* **Assignment**
The data beneath this task has to be reprinted character for character.

- - -

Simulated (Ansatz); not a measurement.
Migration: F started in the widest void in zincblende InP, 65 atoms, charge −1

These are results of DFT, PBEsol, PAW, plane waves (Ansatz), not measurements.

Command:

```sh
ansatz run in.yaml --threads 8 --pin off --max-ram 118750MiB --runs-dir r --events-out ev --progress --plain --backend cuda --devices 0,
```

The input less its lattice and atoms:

- - -

* **Written reply**
Simulated (Ansatz); not a measurement.
Migration: F started in the widest void in zincblende InP, 65 atoms, charge −1

These are results of DFT, PBEsol, PAW, plane waves (Ansatz), not measurements.

Command:

```sh
ansatz run in.yaml --threads 8 --pin off --max-ram 118750MiB --runs-dir r --events-out ev --progress --plain --backend cuda --devices 0,
```

The input less its lattice and atoms:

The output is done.